_EXTRACTED ENTRIES_.
--------------------------------
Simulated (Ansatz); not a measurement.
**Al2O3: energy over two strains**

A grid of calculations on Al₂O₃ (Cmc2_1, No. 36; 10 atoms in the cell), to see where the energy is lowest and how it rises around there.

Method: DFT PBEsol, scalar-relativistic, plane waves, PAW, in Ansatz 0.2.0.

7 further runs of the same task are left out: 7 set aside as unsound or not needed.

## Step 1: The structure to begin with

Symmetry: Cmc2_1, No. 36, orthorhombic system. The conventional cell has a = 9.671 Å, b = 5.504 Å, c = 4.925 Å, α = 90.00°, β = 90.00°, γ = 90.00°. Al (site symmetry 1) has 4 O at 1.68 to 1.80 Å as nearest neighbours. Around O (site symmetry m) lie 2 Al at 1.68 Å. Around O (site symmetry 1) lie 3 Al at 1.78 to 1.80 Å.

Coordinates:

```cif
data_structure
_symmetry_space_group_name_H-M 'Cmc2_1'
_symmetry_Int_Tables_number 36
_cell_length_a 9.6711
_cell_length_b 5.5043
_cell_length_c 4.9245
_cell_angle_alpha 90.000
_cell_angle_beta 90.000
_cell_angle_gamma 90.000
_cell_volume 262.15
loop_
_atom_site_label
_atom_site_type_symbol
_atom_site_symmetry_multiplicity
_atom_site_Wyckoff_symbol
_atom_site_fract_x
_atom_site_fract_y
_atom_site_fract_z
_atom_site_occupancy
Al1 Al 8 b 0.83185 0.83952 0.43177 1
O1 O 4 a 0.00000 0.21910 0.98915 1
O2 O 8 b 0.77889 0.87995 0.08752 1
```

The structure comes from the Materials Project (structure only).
--------------------------------

_TASK ITEM_. Given the data above, transcribe exactly the lines from the one containing "over two strains**" down to the one containing "## Step 1: The structure to begin with", and no others.

_WRITTEN ANSWER_.
**Al2O3: energy over two strains**

A grid of calculations on Al₂O₃ (Cmc2_1, No. 36; 10 atoms in the cell), to see where the energy is lowest and how it rises around there.

Method: DFT PBEsol, scalar-relativistic, plane waves, PAW, in Ansatz 0.2.0.

7 further runs of the same task are left out: 7 set aside as unsound or not needed.

## Step 1: The structure to begin with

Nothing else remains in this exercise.